### Work instruction
Copy out the listing exactly.

▶
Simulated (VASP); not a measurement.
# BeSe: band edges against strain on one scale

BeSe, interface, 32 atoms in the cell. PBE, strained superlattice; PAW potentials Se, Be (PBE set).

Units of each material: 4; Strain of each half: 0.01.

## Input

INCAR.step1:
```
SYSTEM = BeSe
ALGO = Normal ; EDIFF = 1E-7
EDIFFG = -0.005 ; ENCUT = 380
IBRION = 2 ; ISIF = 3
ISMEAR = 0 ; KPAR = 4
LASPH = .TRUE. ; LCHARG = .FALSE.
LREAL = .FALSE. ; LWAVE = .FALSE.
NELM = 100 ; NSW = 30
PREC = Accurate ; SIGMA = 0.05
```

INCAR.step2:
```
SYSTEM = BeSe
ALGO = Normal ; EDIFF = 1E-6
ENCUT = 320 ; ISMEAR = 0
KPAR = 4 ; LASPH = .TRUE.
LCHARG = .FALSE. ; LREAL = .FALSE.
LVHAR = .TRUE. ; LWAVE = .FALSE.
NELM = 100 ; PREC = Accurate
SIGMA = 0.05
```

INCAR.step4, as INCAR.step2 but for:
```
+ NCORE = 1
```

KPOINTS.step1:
◀

### Answer section
Simulated (VASP); not a measurement.
# BeSe: band edges against strain on one scale

BeSe, interface, 32 atoms in the cell. PBE, strained superlattice; PAW potentials Se, Be (PBE set).

Units of each material: 4; Strain of each half: 0.01.

## Input

INCAR.step1:
```
SYSTEM = BeSe
ALGO = Normal ; EDIFF = 1E-7
EDIFFG = -0.005 ; ENCUT = 380
IBRION = 2 ; ISIF = 3
ISMEAR = 0 ; KPAR = 4
LASPH = .TRUE. ; LCHARG = .FALSE.
LREAL = .FALSE. ; LWAVE = .FALSE.
NELM = 100 ; NSW = 30
PREC = Accurate ; SIGMA = 0.05
```

INCAR.step2:
```
SYSTEM = BeSe
ALGO = Normal ; EDIFF = 1E-6
ENCUT = 320 ; ISMEAR = 0
KPAR = 4 ; LASPH = .TRUE.
LCHARG = .FALSE. ; LREAL = .FALSE.
LVHAR = .TRUE. ; LWAVE = .FALSE.
NELM = 100 ; PREC = Accurate
SIGMA = 0.05
```

INCAR.step4, as INCAR.step2 but for:
```
+ NCORE = 1
```

KPOINTS.step1:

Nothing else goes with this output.